---------- EXTRACTED RECORDS ----------

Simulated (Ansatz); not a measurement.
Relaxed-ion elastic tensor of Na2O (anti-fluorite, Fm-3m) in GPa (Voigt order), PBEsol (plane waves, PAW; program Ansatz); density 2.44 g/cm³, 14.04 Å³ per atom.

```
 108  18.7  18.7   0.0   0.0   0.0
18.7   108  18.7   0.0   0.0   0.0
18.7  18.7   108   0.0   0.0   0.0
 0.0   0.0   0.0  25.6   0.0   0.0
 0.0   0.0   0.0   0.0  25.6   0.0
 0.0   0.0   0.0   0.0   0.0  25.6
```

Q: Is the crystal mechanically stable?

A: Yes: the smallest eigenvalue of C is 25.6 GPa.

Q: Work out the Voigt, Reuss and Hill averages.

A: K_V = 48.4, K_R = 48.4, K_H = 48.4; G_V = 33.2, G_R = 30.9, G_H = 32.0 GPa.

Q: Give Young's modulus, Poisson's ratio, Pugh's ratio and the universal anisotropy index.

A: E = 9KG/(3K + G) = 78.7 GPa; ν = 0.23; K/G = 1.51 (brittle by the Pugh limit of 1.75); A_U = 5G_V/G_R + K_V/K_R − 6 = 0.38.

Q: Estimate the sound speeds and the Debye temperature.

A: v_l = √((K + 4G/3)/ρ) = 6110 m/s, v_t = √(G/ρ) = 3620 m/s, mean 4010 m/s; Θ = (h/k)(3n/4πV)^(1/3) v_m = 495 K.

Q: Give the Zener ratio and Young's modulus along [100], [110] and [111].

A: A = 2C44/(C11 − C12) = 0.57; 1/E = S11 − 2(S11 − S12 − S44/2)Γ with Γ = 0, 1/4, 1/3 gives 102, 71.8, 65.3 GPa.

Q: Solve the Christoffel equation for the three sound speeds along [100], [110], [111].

----------

Please output an exact copy of the lines above, from the opening line of the data down to the line that contains "A: A = 2C44/(C11".

[PROBLEM SOLUTION]
Simulated (Ansatz); not a measurement.
Relaxed-ion elastic tensor of Na2O (anti-fluorite, Fm-3m) in GPa (Voigt order), PBEsol (plane waves, PAW; program Ansatz); density 2.44 g/cm³, 14.04 Å³ per atom.

```
 108  18.7  18.7   0.0   0.0   0.0
18.7   108  18.7   0.0   0.0   0.0
18.7  18.7   108   0.0   0.0   0.0
 0.0   0.0   0.0  25.6   0.0   0.0
 0.0   0.0   0.0   0.0  25.6   0.0
 0.0   0.0   0.0   0.0   0.0  25.6
```

Q: Is the crystal mechanically stable?

A: Yes: the smallest eigenvalue of C is 25.6 GPa.

Q: Work out the Voigt, Reuss and Hill averages.

A: K_V = 48.4, K_R = 48.4, K_H = 48.4; G_V = 33.2, G_R = 30.9, G_H = 32.0 GPa.

Q: Give Young's modulus, Poisson's ratio, Pugh's ratio and the universal anisotropy index.

A: E = 9KG/(3K + G) = 78.7 GPa; ν = 0.23; K/G = 1.51 (brittle by the Pugh limit of 1.75); A_U = 5G_V/G_R + K_V/K_R − 6 = 0.38.

Q: Estimate the sound speeds and the Debye temperature.

A: v_l = √((K + 4G/3)/ρ) = 6110 m/s, v_t = √(G/ρ) = 3620 m/s, mean 4010 m/s; Θ = (h/k)(3n/4πV)^(1/3) v_m = 495 K.

Q: Give the Zener ratio and Young's modulus along [100], [110] and [111].

A: A = 2C44/(C11 − C12) = 0.57; 1/E = S11 − 2(S11 − S12 − S44/2)Γ with Γ = 0, 1/4, 1/3 gives 102, 71.8, 65.3 GPa.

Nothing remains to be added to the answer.